◆ **Action item**
Give the data again exactly as it is written.

◆ **Extracted data**
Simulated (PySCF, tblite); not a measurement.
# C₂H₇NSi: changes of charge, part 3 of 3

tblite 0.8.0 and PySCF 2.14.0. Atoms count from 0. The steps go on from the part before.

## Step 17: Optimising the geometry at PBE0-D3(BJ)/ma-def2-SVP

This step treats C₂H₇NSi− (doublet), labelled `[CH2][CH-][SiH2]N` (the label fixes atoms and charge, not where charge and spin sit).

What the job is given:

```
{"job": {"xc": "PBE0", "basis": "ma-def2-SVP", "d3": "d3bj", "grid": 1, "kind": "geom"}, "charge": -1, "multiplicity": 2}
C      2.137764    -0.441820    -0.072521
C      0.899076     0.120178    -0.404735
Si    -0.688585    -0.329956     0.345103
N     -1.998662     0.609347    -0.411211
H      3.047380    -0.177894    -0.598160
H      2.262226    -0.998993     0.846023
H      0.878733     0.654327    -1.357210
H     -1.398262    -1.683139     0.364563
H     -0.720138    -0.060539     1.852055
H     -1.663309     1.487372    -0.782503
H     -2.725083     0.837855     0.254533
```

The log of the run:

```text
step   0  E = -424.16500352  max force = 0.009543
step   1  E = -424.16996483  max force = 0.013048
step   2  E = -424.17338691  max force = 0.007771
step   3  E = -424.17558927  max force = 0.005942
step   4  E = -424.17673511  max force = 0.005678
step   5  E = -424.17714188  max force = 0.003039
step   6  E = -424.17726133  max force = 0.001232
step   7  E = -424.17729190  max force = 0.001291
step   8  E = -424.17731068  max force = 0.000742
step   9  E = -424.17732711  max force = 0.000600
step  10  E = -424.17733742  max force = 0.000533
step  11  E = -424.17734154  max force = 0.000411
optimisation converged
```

◆ **Response area**
Simulated (PySCF, tblite); not a measurement.
# C₂H₇NSi: changes of charge, part 3 of 3

tblite 0.8.0 and PySCF 2.14.0. Atoms count from 0. The steps go on from the part before.

## Step 17: Optimising the geometry at PBE0-D3(BJ)/ma-def2-SVP

This step treats C₂H₇NSi− (doublet), labelled `[CH2][CH-][SiH2]N` (the label fixes atoms and charge, not where charge and spin sit).

What the job is given:

```
{"job": {"xc": "PBE0", "basis": "ma-def2-SVP", "d3": "d3bj", "grid": 1, "kind": "geom"}, "charge": -1, "multiplicity": 2}
C      2.137764    -0.441820    -0.072521
C      0.899076     0.120178    -0.404735
Si    -0.688585    -0.329956     0.345103
N     -1.998662     0.609347    -0.411211
H      3.047380    -0.177894    -0.598160
H      2.262226    -0.998993     0.846023
H      0.878733     0.654327    -1.357210
H     -1.398262    -1.683139     0.364563
H     -0.720138    -0.060539     1.852055
H     -1.663309     1.487372    -0.782503
H     -2.725083     0.837855     0.254533
```

The log of the run:

```text
step   0  E = -424.16500352  max force = 0.009543
step   1  E = -424.16996483  max force = 0.013048
step   2  E = -424.17338691  max force = 0.007771
step   3  E = -424.17558927  max force = 0.005942
step   4  E = -424.17673511  max force = 0.005678
step   5  E = -424.17714188  max force = 0.003039
step   6  E = -424.17726133  max force = 0.001232
step   7  E = -424.17729190  max force = 0.001291
step   8  E = -424.17731068  max force = 0.000742
step   9  E = -424.17732711  max force = 0.000600
step  10  E = -424.17733742  max force = 0.000533
step  11  E = -424.17734154  max force = 0.000411
optimisation converged
```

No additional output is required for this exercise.